**Dataset content**
#####

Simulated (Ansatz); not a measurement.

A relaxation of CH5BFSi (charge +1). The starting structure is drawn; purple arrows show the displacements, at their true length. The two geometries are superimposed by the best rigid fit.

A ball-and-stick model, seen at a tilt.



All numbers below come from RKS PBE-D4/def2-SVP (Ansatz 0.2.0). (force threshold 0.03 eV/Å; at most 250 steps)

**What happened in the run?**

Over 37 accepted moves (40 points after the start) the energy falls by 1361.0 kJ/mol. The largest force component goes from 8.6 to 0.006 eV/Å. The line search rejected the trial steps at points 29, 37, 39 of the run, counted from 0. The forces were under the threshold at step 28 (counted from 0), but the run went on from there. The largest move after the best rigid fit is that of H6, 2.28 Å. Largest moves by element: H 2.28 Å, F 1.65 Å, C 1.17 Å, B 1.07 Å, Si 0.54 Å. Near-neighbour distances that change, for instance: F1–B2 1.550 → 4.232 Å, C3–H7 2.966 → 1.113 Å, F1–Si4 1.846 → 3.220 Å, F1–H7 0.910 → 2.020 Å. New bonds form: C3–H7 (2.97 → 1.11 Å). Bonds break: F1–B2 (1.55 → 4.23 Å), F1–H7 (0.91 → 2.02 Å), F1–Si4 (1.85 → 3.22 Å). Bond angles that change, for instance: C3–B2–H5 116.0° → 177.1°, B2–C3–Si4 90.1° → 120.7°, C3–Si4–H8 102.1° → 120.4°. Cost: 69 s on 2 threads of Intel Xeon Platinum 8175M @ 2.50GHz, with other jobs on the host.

#####

**Work request**
Retype the records above from the very first line down to the line with "in the run?**", keeping both of those lines. Include nothing beyond them.

**Task result**
Simulated (Ansatz); not a measurement.

A relaxation of CH5BFSi (charge +1). The starting structure is drawn; purple arrows show the displacements, at their true length. The two geometries are superimposed by the best rigid fit.

A ball-and-stick model, seen at a tilt.



All numbers below come from RKS PBE-D4/def2-SVP (Ansatz 0.2.0). (force threshold 0.03 eV/Å; at most 250 steps)

**What happened in the run?**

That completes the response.